* _Information provided_
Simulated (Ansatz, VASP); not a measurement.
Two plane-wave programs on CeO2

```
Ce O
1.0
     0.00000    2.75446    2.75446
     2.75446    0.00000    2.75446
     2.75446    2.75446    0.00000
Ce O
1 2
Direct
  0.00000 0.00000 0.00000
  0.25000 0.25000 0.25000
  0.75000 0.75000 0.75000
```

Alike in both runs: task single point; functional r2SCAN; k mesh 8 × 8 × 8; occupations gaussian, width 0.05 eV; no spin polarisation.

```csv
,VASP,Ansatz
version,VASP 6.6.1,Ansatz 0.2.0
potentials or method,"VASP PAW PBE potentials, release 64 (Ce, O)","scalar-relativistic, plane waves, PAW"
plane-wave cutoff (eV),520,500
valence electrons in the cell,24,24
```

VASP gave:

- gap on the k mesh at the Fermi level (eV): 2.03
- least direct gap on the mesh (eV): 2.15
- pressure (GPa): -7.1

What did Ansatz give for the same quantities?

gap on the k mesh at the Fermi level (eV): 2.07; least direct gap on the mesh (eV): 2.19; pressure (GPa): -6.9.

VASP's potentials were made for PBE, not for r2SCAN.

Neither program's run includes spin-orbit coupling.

* _Activity_
Each record above should be returned exactly as it appears.

* _Worked solution_
Simulated (Ansatz, VASP); not a measurement.
Two plane-wave programs on CeO2

```
Ce O
1.0
     0.00000    2.75446    2.75446
     2.75446    0.00000    2.75446
     2.75446    2.75446    0.00000
Ce O
1 2
Direct
  0.00000 0.00000 0.00000
  0.25000 0.25000 0.25000
  0.75000 0.75000 0.75000
```

Alike in both runs: task single point; functional r2SCAN; k mesh 8 × 8 × 8; occupations gaussian, width 0.05 eV; no spin polarisation.

```csv
,VASP,Ansatz
version,VASP 6.6.1,Ansatz 0.2.0
potentials or method,"VASP PAW PBE potentials, release 64 (Ce, O)","scalar-relativistic, plane waves, PAW"
plane-wave cutoff (eV),520,500
valence electrons in the cell,24,24
```

VASP gave:

- gap on the k mesh at the Fermi level (eV): 2.03
- least direct gap on the mesh (eV): 2.15
- pressure (GPa): -7.1

What did Ansatz give for the same quantities?

gap on the k mesh at the Fermi level (eV): 2.07; least direct gap on the mesh (eV): 2.19; pressure (GPa): -6.9.

VASP's potentials were made for PBE, not for r2SCAN.

Neither program's run includes spin-orbit coupling.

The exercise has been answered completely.